Brief
Nothing in the listing may be skipped; repeat it all exactly.

Source data
● ● ● ● ● ● ●

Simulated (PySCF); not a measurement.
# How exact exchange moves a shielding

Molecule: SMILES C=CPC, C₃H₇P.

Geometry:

● ● ● ● ● ● ●

Task response
Simulated (PySCF); not a measurement.
# How exact exchange moves a shielding

Molecule: SMILES C=CPC, C₃H₇P.

Geometry:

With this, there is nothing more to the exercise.